Segment Start: PROVIDED INFORMATION

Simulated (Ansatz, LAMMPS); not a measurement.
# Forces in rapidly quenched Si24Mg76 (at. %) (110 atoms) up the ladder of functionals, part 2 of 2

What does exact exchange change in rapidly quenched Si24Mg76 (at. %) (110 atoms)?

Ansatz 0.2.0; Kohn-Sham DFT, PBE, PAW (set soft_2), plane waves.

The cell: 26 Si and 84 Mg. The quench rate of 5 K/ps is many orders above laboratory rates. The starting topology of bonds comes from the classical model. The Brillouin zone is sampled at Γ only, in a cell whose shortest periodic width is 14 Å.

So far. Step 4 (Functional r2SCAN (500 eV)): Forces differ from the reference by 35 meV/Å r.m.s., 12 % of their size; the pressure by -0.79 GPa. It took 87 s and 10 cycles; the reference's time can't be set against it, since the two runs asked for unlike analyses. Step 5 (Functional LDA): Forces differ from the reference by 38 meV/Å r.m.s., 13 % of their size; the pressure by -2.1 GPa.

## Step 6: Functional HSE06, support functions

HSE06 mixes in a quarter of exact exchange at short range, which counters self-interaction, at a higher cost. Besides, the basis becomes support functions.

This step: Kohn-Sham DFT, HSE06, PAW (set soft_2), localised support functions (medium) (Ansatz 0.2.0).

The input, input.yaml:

Segment End: PROVIDED INFORMATION

[TASK ITEM]:
Everything from the first line of the listing above through the line holding "The cell: 26" must be retyped exactly; nothing else belongs in the reply.

[WORKED SOLUTION]:
Simulated (Ansatz, LAMMPS); not a measurement.
# Forces in rapidly quenched Si24Mg76 (at. %) (110 atoms) up the ladder of functionals, part 2 of 2

What does exact exchange change in rapidly quenched Si24Mg76 (at. %) (110 atoms)?

Ansatz 0.2.0; Kohn-Sham DFT, PBE, PAW (set soft_2), plane waves.

The cell: 26 Si and 84 Mg. The quench rate of 5 K/ps is many orders above laboratory rates. The starting topology of bonds comes from the classical model. The Brillouin zone is sampled at Γ only, in a cell whose shortest periodic width is 14 Å.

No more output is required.